▶ _WORK INSTRUCTION_
Write out the lines from the top of the material through the line with "Core electrons are", exactly and with nothing added.

▶ _SOURCE INFORMATION_

:::

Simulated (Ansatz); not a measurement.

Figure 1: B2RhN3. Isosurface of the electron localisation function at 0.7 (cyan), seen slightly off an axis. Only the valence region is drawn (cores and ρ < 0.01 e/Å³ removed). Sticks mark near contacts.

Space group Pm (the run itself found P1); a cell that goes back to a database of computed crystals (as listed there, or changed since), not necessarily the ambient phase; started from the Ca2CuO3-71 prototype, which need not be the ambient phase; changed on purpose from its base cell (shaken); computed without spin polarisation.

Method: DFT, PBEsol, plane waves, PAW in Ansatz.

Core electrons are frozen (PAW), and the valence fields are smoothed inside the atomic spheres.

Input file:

:::

▶ _WORKED SOLUTION_
Simulated (Ansatz); not a measurement.

Figure 1: B2RhN3. Isosurface of the electron localisation function at 0.7 (cyan), seen slightly off an axis. Only the valence region is drawn (cores and ρ < 0.01 e/Å³ removed). Sticks mark near contacts.

Space group Pm (the run itself found P1); a cell that goes back to a database of computed crystals (as listed there, or changed since), not necessarily the ambient phase; started from the Ca2CuO3-71 prototype, which need not be the ambient phase; changed on purpose from its base cell (shaken); computed without spin polarisation.

Method: DFT, PBEsol, plane waves, PAW in Ansatz.

Core electrons are frozen (PAW), and the valence fields are smoothed inside the atomic spheres.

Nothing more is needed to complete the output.